## REQUIRED ACTION
Nothing may be changed. Give the entries below again exactly.

Start of Block

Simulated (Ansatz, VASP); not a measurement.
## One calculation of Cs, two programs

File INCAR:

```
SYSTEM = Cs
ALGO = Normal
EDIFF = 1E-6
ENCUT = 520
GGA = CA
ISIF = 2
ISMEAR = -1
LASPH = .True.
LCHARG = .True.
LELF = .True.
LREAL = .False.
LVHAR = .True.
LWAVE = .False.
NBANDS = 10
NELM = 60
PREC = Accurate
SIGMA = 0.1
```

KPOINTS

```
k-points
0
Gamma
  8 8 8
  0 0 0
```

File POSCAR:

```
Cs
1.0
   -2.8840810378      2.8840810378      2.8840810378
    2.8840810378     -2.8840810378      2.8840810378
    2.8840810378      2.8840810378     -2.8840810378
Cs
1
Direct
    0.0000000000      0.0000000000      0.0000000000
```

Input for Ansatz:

End of Block

## REPLY
Simulated (Ansatz, VASP); not a measurement.
## One calculation of Cs, two programs

File INCAR:

```
SYSTEM = Cs
ALGO = Normal
EDIFF = 1E-6
ENCUT = 520
GGA = CA
ISIF = 2
ISMEAR = -1
LASPH = .True.
LCHARG = .True.
LELF = .True.
LREAL = .False.
LVHAR = .True.
LWAVE = .False.
NBANDS = 10
NELM = 60
PREC = Accurate
SIGMA = 0.1
```

KPOINTS

```
k-points
0
Gamma
  8 8 8
  0 0 0
```

File POSCAR:

```
Cs
1.0
   -2.8840810378      2.8840810378      2.8840810378
    2.8840810378     -2.8840810378      2.8840810378
    2.8840810378      2.8840810378     -2.8840810378
Cs
1
Direct
    0.0000000000      0.0000000000      0.0000000000
```

Input for Ansatz:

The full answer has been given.